GIVEN RECORDS>
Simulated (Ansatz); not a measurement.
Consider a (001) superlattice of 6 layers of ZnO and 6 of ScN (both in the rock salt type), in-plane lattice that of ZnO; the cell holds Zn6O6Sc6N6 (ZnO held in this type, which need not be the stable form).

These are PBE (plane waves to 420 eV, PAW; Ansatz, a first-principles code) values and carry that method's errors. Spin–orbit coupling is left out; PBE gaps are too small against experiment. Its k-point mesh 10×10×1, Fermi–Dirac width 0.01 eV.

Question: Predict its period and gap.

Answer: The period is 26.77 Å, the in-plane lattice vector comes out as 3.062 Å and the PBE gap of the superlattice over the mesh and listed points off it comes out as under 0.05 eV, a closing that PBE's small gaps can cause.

WORK TASK> In the listing above, please print only the lines from the first one to the line where "Consider a (001)" appears, exactly as written, both of those lines included.

EXERCISE RESULT>
Simulated (Ansatz); not a measurement.
Consider a (001) superlattice of 6 layers of ZnO and 6 of ScN (both in the rock salt type), in-plane lattice that of ZnO; the cell holds Zn6O6Sc6N6 (ZnO held in this type, which need not be the stable form).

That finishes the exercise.